(Supplied data begins)

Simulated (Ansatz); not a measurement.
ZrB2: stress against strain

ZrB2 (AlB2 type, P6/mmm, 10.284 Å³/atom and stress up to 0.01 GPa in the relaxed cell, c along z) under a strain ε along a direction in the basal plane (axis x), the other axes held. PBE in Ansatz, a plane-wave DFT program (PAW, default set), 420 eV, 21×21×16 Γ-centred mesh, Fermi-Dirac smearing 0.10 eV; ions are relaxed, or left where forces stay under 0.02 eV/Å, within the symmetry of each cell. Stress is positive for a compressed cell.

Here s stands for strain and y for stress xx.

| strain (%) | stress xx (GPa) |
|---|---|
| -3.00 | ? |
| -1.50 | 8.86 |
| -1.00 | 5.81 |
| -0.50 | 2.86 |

(Supplied data ends)

### Work order
Reproduce the material above in full, exactly.

### Response area
Simulated (Ansatz); not a measurement.
ZrB2: stress against strain

ZrB2 (AlB2 type, P6/mmm, 10.284 Å³/atom and stress up to 0.01 GPa in the relaxed cell, c along z) under a strain ε along a direction in the basal plane (axis x), the other axes held. PBE in Ansatz, a plane-wave DFT program (PAW, default set), 420 eV, 21×21×16 Γ-centred mesh, Fermi-Dirac smearing 0.10 eV; ions are relaxed, or left where forces stay under 0.02 eV/Å, within the symmetry of each cell. Stress is positive for a compressed cell.

Here s stands for strain and y for stress xx.

| strain (%) | stress xx (GPa) |
|---|---|
| -3.00 | ? |
| -1.50 | 8.86 |
| -1.00 | 5.81 |
| -0.50 | 2.86 |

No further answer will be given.